▸ **Data records**:
──────────

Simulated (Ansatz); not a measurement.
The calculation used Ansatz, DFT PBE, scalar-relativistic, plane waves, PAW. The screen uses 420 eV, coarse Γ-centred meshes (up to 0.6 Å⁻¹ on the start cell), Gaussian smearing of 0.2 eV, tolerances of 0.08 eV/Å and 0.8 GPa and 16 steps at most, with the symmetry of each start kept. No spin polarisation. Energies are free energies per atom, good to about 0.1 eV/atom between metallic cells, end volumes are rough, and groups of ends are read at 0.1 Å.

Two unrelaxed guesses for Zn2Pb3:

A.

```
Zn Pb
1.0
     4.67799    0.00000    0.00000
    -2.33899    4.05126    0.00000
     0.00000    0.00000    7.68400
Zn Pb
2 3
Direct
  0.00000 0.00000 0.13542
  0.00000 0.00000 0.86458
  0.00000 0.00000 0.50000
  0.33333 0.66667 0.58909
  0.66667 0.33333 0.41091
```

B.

──────────

▸ **Work instruction**:
Give the listing above again in full, exactly as written.

▸ **Exercise response**:
Simulated (Ansatz); not a measurement.
The calculation used Ansatz, DFT PBE, scalar-relativistic, plane waves, PAW. The screen uses 420 eV, coarse Γ-centred meshes (up to 0.6 Å⁻¹ on the start cell), Gaussian smearing of 0.2 eV, tolerances of 0.08 eV/Å and 0.8 GPa and 16 steps at most, with the symmetry of each start kept. No spin polarisation. Energies are free energies per atom, good to about 0.1 eV/atom between metallic cells, end volumes are rough, and groups of ends are read at 0.1 Å.

Two unrelaxed guesses for Zn2Pb3:

A.

```
Zn Pb
1.0
     4.67799    0.00000    0.00000
    -2.33899    4.05126    0.00000
     0.00000    0.00000    7.68400
Zn Pb
2 3
Direct
  0.00000 0.00000 0.13542
  0.00000 0.00000 0.86458
  0.00000 0.00000 0.50000
  0.33333 0.66667 0.58909
  0.66667 0.33333 0.41091
```

B.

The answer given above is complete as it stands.